Write down the whole listing below again without changing a word.

§ INFORMATION SHOWN
+++
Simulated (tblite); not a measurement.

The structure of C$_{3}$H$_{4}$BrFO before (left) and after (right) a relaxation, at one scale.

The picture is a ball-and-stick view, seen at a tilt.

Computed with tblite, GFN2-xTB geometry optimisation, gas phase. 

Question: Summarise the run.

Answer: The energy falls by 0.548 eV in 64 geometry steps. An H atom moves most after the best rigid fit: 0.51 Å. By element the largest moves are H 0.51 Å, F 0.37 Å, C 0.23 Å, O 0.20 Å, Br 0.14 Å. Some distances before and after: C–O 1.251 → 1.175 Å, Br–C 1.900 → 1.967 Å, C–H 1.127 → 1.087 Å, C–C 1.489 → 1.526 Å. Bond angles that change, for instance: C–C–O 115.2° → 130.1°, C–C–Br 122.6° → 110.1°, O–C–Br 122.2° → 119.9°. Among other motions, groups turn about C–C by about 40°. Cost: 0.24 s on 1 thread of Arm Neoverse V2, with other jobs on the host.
+++

§ EXERCISE RESPONSE
Simulated (tblite); not a measurement.

The structure of C$_{3}$H$_{4}$BrFO before (left) and after (right) a relaxation, at one scale.

The picture is a ball-and-stick view, seen at a tilt.

Computed with tblite, GFN2-xTB geometry optimisation, gas phase. 

Question: Summarise the run.

Answer: The energy falls by 0.548 eV in 64 geometry steps. An H atom moves most after the best rigid fit: 0.51 Å. By element the largest moves are H 0.51 Å, F 0.37 Å, C 0.23 Å, O 0.20 Å, Br 0.14 Å. Some distances before and after: C–O 1.251 → 1.175 Å, Br–C 1.900 → 1.967 Å, C–H 1.127 → 1.087 Å, C–C 1.489 → 1.526 Å. Bond angles that change, for instance: C–C–O 115.2° → 130.1°, C–C–Br 122.6° → 110.1°, O–C–Br 122.2° → 119.9°. Among other motions, groups turn about C–C by about 40°. Cost: 0.24 s on 1 thread of Arm Neoverse V2, with other jobs on the host.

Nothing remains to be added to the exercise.